□ □ □ □ □

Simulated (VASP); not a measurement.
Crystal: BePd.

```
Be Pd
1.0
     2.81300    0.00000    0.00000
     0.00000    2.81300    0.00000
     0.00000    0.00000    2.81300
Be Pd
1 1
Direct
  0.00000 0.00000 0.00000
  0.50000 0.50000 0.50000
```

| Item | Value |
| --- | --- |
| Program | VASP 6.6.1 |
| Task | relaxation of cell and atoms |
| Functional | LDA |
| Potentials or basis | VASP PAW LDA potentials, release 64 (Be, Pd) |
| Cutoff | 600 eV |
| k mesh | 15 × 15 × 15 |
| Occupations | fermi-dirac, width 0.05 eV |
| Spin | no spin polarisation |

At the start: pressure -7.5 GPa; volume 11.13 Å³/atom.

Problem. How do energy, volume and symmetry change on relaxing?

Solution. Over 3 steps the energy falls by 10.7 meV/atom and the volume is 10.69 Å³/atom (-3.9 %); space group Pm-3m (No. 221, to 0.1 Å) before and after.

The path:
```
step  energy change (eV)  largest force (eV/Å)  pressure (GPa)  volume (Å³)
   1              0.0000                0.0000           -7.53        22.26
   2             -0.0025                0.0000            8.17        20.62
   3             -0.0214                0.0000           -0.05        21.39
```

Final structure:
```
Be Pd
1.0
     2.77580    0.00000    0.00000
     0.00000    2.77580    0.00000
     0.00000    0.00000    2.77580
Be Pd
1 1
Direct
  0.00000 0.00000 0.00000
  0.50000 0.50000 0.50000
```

□ □ □ □ □

**Task item**. Among the entries above, the lines between the ones containing "Functional | LDA |" and "At the start: pressure", inclusive, are to be transcribed exactly. No other line is to be given.

**Task answer**.
| Functional | LDA |
| Potentials or basis | VASP PAW LDA potentials, release 64 (Be, Pd) |
| Cutoff | 600 eV |
| k mesh | 15 × 15 × 15 |
| Occupations | fermi-dirac, width 0.05 eV |
| Spin | no spin polarisation |

At the start: pressure -7.5 GPa; volume 11.13 Å³/atom.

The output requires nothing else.